Entries provided:
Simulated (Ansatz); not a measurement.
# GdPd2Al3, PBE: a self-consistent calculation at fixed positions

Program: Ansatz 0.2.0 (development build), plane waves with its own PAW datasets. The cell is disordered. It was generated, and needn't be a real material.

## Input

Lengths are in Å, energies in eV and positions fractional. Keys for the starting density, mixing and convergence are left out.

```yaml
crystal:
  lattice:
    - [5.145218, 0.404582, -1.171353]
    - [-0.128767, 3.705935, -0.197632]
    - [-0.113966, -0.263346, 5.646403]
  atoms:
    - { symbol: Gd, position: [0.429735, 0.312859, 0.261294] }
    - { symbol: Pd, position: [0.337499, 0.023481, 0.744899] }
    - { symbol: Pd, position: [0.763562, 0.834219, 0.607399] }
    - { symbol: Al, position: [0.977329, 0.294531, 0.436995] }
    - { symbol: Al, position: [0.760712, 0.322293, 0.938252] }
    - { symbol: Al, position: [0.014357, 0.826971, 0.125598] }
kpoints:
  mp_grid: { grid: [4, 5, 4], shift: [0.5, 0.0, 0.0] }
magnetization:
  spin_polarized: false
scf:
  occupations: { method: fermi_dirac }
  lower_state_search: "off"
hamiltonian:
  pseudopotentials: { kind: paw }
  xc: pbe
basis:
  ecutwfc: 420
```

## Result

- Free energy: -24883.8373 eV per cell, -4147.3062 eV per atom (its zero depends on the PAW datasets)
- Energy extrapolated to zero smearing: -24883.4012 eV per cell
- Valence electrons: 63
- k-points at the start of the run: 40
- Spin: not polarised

Work order: Exactly as written, output the material once more.

Written solution:
Simulated (Ansatz); not a measurement.
# GdPd2Al3, PBE: a self-consistent calculation at fixed positions

Program: Ansatz 0.2.0 (development build), plane waves with its own PAW datasets. The cell is disordered. It was generated, and needn't be a real material.

## Input

Lengths are in Å, energies in eV and positions fractional. Keys for the starting density, mixing and convergence are left out.

```yaml
crystal:
  lattice:
    - [5.145218, 0.404582, -1.171353]
    - [-0.128767, 3.705935, -0.197632]
    - [-0.113966, -0.263346, 5.646403]
  atoms:
    - { symbol: Gd, position: [0.429735, 0.312859, 0.261294] }
    - { symbol: Pd, position: [0.337499, 0.023481, 0.744899] }
    - { symbol: Pd, position: [0.763562, 0.834219, 0.607399] }
    - { symbol: Al, position: [0.977329, 0.294531, 0.436995] }
    - { symbol: Al, position: [0.760712, 0.322293, 0.938252] }
    - { symbol: Al, position: [0.014357, 0.826971, 0.125598] }
kpoints:
  mp_grid: { grid: [4, 5, 4], shift: [0.5, 0.0, 0.0] }
magnetization:
  spin_polarized: false
scf:
  occupations: { method: fermi_dirac }
  lower_state_search: "off"
hamiltonian:
  pseudopotentials: { kind: paw }
  xc: pbe
basis:
  ecutwfc: 420
```

## Result

- Free energy: -24883.8373 eV per cell, -4147.3062 eV per atom (its zero depends on the PAW datasets)
- Energy extrapolated to zero smearing: -24883.4012 eV per cell
- Valence electrons: 63
- k-points at the start of the run: 40
- Spin: not polarised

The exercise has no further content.